◆ **Source data**:
====================

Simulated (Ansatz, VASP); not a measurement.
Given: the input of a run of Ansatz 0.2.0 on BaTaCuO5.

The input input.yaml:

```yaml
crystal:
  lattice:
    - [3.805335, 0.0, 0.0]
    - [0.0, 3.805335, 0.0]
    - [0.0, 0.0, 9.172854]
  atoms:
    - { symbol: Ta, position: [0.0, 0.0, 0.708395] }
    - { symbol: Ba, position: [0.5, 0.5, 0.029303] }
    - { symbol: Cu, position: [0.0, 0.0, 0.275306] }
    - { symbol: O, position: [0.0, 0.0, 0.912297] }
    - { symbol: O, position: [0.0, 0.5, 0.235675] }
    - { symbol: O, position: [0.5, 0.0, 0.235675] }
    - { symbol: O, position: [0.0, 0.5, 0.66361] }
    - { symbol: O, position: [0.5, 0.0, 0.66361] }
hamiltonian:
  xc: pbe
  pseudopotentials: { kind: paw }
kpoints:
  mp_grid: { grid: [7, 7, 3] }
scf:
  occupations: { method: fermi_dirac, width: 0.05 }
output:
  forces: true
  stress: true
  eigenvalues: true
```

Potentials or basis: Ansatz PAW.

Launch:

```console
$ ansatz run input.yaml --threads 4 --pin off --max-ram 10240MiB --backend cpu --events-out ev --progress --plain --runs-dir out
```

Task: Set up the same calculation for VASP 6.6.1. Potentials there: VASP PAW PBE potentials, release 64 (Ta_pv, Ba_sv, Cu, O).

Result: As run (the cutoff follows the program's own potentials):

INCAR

====================

◆ **Work instruction**:
Return the records exactly, every line included.

◆ **Response**:
Simulated (Ansatz, VASP); not a measurement.
Given: the input of a run of Ansatz 0.2.0 on BaTaCuO5.

The input input.yaml:

```yaml
crystal:
  lattice:
    - [3.805335, 0.0, 0.0]
    - [0.0, 3.805335, 0.0]
    - [0.0, 0.0, 9.172854]
  atoms:
    - { symbol: Ta, position: [0.0, 0.0, 0.708395] }
    - { symbol: Ba, position: [0.5, 0.5, 0.029303] }
    - { symbol: Cu, position: [0.0, 0.0, 0.275306] }
    - { symbol: O, position: [0.0, 0.0, 0.912297] }
    - { symbol: O, position: [0.0, 0.5, 0.235675] }
    - { symbol: O, position: [0.5, 0.0, 0.235675] }
    - { symbol: O, position: [0.0, 0.5, 0.66361] }
    - { symbol: O, position: [0.5, 0.0, 0.66361] }
hamiltonian:
  xc: pbe
  pseudopotentials: { kind: paw }
kpoints:
  mp_grid: { grid: [7, 7, 3] }
scf:
  occupations: { method: fermi_dirac, width: 0.05 }
output:
  forces: true
  stress: true
  eigenvalues: true
```

Potentials or basis: Ansatz PAW.

Launch:

```console
$ ansatz run input.yaml --threads 4 --pin off --max-ram 10240MiB --backend cpu --events-out ev --progress --plain --runs-dir out
```

Task: Set up the same calculation for VASP 6.6.1. Potentials there: VASP PAW PBE potentials, release 64 (Ta_pv, Ba_sv, Cu, O).

Result: As run (the cutoff follows the program's own potentials):

INCAR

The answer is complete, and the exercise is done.